→ TASK ITEM: In the records below, begin at the line that has "# BaTiO3 (P4mm)" and stop after the line that has "Aim: the relaxation"; quote those lines verbatim and nothing more.

→ INFORMATION SHOWN:
------------------------------

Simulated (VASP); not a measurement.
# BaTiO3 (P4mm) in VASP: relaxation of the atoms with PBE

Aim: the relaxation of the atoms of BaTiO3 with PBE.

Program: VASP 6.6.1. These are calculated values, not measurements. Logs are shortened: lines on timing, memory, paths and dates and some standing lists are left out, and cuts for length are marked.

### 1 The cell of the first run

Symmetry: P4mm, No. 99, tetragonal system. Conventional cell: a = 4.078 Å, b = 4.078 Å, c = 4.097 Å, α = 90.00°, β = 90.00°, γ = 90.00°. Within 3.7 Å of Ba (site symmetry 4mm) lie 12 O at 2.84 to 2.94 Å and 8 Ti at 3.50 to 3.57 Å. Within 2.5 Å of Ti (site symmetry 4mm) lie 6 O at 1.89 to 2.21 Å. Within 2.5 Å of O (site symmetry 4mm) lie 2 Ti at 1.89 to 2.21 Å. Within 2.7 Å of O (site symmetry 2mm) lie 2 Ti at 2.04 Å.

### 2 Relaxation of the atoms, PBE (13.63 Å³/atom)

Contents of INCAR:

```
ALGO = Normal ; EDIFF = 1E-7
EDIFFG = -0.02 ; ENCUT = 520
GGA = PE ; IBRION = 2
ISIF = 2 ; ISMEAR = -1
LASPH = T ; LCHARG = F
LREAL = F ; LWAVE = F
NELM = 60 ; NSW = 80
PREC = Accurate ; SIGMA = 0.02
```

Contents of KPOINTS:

------------------------------

→ TASK RESULT:
# BaTiO3 (P4mm) in VASP: relaxation of the atoms with PBE

Aim: the relaxation of the atoms of BaTiO3 with PBE.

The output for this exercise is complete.